* _RECORDED INFORMATION_
##########

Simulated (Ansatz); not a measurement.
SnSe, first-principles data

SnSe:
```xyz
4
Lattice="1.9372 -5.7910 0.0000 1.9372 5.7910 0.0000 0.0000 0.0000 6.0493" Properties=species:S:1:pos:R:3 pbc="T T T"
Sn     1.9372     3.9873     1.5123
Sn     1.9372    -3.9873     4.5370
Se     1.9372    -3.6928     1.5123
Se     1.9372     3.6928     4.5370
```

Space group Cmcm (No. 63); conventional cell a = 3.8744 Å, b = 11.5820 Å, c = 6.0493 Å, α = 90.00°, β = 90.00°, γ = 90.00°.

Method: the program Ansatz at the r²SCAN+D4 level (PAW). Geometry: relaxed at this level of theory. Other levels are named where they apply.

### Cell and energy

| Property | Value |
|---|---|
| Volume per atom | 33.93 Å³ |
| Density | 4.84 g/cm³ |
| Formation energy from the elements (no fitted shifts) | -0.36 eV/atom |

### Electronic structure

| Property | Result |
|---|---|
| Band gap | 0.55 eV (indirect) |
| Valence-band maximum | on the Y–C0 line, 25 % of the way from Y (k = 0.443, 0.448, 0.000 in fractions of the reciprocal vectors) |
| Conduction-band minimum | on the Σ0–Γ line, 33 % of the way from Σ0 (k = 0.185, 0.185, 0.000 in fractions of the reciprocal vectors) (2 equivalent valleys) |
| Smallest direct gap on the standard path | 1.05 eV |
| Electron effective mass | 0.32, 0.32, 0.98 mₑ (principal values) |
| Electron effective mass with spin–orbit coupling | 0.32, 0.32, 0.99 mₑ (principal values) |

##########

* _ACTION ITEM_
Set down exactly the lines that begin the records and continue through the line bearing "Space group Cmcm"; include both ends.

* _WRITTEN REPLY_
Simulated (Ansatz); not a measurement.
SnSe, first-principles data

SnSe:
```xyz
4
Lattice="1.9372 -5.7910 0.0000 1.9372 5.7910 0.0000 0.0000 0.0000 6.0493" Properties=species:S:1:pos:R:3 pbc="T T T"
Sn     1.9372     3.9873     1.5123
Sn     1.9372    -3.9873     4.5370
Se     1.9372    -3.6928     1.5123
Se     1.9372     3.6928     4.5370
```

Space group Cmcm (No. 63); conventional cell a = 3.8744 Å, b = 11.5820 Å, c = 6.0493 Å, α = 90.00°, β = 90.00°, γ = 90.00°.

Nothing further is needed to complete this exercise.